--- --- ---

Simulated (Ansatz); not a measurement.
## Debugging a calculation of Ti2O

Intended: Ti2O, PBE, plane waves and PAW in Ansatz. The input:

--- --- ---

Work request →
Every entry is to be repeated exactly as it stands.

Written solution →
Simulated (Ansatz); not a measurement.
## Debugging a calculation of Ti2O

Intended: Ti2O, PBE, plane waves and PAW in Ansatz. The input:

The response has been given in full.